[Start of section]

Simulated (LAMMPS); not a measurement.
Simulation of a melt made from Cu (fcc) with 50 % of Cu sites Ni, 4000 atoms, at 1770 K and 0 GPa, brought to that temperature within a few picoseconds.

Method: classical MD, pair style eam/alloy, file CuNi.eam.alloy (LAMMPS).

[End of section]

ASSIGNMENT: Please copy all of the data above exactly.

EXERCISE SOLUTION:
Simulated (LAMMPS); not a measurement.
Simulation of a melt made from Cu (fcc) with 50 % of Cu sites Ni, 4000 atoms, at 1770 K and 0 GPa, brought to that temperature within a few picoseconds.

Method: classical MD, pair style eam/alloy, file CuNi.eam.alloy (LAMMPS).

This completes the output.